EXERCISE> Copy the following listing word for word.

DATA TO EXAMINE>
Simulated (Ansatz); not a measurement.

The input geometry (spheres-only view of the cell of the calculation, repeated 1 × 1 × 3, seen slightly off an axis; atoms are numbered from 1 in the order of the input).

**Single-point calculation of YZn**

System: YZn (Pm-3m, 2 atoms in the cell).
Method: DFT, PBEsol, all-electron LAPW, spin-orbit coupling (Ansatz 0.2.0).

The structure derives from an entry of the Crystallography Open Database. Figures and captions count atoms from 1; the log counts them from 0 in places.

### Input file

SOLUTION>
Simulated (Ansatz); not a measurement.

The input geometry (spheres-only view of the cell of the calculation, repeated 1 × 1 × 3, seen slightly off an axis; atoms are numbered from 1 in the order of the input).

**Single-point calculation of YZn**

System: YZn (Pm-3m, 2 atoms in the cell).
Method: DFT, PBEsol, all-electron LAPW, spin-orbit coupling (Ansatz 0.2.0).

The structure derives from an entry of the Crystallography Open Database. Figures and captions count atoms from 1; the log counts them from 0 in places.

### Input file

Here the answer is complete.